━━━ Dataset entries ━━━

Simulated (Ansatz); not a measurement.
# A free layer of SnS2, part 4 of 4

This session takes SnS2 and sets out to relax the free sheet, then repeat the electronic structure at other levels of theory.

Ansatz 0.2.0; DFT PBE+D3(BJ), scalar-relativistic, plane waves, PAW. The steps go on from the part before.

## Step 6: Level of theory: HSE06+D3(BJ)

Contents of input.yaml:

━━━

- Required action -
The response should be an exact copy of all the records above.

- Answer section -
Simulated (Ansatz); not a measurement.
# A free layer of SnS2, part 4 of 4

This session takes SnS2 and sets out to relax the free sheet, then repeat the electronic structure at other levels of theory.

Ansatz 0.2.0; DFT PBE+D3(BJ), scalar-relativistic, plane waves, PAW. The steps go on from the part before.

## Step 6: Level of theory: HSE06+D3(BJ)

Contents of input.yaml:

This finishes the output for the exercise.